+ + + +

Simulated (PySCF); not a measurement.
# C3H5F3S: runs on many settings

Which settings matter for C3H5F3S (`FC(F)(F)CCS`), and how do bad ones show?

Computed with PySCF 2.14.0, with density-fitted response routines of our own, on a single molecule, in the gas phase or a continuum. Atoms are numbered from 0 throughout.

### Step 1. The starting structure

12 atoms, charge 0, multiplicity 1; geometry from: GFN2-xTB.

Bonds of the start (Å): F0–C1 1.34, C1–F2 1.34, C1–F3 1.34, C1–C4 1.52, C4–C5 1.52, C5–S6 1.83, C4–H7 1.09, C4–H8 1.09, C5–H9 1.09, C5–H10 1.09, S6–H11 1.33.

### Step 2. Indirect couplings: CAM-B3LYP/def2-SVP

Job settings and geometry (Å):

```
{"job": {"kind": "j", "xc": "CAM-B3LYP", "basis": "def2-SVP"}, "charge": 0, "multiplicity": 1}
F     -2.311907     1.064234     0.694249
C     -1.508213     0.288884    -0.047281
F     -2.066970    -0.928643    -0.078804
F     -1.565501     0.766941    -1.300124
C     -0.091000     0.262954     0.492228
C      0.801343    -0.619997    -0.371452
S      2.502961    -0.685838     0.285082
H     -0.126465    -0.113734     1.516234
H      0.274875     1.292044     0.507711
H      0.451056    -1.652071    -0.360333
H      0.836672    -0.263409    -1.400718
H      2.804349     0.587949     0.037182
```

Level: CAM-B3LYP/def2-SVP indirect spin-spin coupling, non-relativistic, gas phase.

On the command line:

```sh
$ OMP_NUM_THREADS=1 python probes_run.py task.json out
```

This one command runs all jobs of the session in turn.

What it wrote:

+ + + +

= Requirement =
Everything from the first line of the records above through the line containing "Which settings matter" should be restated word for word; leave out all other lines.

= Your response =
Simulated (PySCF); not a measurement.
# C3H5F3S: runs on many settings

Which settings matter for C3H5F3S (`FC(F)(F)CCS`), and how do bad ones show?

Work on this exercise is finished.